Look through the records below for the line with "Positions (Å) and" and the line with "Question: Where does the relaxation end?", then return those lines and all lines between, exactly.

= = = = =

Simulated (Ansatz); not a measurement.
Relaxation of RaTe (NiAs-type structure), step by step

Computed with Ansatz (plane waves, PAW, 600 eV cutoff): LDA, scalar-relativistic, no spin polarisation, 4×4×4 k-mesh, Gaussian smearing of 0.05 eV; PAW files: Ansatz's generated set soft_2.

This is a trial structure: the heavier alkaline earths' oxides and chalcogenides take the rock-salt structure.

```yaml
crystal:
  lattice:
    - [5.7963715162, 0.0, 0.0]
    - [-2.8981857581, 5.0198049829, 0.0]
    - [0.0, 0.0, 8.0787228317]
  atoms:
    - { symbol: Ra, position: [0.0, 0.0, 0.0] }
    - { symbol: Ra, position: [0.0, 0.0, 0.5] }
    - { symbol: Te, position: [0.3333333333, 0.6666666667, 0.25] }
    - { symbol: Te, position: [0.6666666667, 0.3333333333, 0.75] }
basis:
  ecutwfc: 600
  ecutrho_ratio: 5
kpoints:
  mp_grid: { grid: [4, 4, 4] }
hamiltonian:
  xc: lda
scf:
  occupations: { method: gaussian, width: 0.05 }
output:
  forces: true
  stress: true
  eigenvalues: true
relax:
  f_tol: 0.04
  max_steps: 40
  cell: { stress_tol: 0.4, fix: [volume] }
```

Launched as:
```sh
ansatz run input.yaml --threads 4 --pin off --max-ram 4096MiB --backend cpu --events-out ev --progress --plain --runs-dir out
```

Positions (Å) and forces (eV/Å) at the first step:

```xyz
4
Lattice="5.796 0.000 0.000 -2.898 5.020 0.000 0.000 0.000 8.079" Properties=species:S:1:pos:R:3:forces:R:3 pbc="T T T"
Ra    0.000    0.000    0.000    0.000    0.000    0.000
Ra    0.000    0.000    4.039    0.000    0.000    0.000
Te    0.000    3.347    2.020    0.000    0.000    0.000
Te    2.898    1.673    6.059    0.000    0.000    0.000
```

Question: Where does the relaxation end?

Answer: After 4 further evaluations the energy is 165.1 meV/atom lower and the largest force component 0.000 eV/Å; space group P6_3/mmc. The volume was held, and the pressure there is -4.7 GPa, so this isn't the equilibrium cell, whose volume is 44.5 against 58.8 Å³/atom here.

= = = = =

#### Your response:
Positions (Å) and forces (eV/Å) at the first step:

```xyz
4
Lattice="5.796 0.000 0.000 -2.898 5.020 0.000 0.000 0.000 8.079" Properties=species:S:1:pos:R:3:forces:R:3 pbc="T T T"
Ra    0.000    0.000    0.000    0.000    0.000    0.000
Ra    0.000    0.000    4.039    0.000    0.000    0.000
Te    0.000    3.347    2.020    0.000    0.000    0.000
Te    2.898    1.673    6.059    0.000    0.000    0.000
```

Question: Where does the relaxation end?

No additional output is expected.